++++ Dataset extract ++++
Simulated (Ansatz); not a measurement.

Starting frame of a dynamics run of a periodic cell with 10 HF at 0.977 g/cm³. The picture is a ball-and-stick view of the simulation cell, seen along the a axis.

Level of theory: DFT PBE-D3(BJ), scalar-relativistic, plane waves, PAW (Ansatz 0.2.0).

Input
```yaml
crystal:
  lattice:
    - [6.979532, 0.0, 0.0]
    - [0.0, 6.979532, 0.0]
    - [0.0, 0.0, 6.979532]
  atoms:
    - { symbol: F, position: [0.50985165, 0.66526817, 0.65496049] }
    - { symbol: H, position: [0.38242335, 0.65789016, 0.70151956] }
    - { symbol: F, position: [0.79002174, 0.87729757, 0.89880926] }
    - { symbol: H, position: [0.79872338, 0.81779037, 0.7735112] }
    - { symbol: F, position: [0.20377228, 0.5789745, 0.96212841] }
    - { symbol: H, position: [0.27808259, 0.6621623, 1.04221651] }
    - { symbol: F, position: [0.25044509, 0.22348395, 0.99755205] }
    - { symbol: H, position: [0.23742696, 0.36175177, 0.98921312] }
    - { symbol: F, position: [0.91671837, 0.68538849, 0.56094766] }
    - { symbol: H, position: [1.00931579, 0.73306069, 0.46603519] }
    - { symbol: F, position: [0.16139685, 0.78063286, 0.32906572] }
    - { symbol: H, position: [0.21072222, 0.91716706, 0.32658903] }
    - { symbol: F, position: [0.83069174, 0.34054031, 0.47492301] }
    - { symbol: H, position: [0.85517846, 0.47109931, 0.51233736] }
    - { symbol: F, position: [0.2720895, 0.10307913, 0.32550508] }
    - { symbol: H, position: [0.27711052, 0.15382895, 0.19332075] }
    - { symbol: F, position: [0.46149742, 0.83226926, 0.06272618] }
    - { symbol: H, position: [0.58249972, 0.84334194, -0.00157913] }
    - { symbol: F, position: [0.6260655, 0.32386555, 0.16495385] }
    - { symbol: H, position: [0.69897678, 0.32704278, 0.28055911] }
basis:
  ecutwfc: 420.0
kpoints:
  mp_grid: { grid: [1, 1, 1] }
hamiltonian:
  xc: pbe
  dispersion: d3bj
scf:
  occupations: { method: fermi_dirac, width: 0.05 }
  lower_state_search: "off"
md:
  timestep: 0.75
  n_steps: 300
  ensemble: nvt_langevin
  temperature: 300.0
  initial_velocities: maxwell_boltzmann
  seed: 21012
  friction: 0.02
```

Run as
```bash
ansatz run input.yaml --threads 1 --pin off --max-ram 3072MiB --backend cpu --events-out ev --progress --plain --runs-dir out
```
++++

Assigned task ▸ What is wanted is every line from the first line of the entries through the line that contains "Level of theory: DFT", given again exactly.

Answer area ▸
Simulated (Ansatz); not a measurement.

Starting frame of a dynamics run of a periodic cell with 10 HF at 0.977 g/cm³. The picture is a ball-and-stick view of the simulation cell, seen along the a axis.

Level of theory: DFT PBE-D3(BJ), scalar-relativistic, plane waves, PAW (Ansatz 0.2.0).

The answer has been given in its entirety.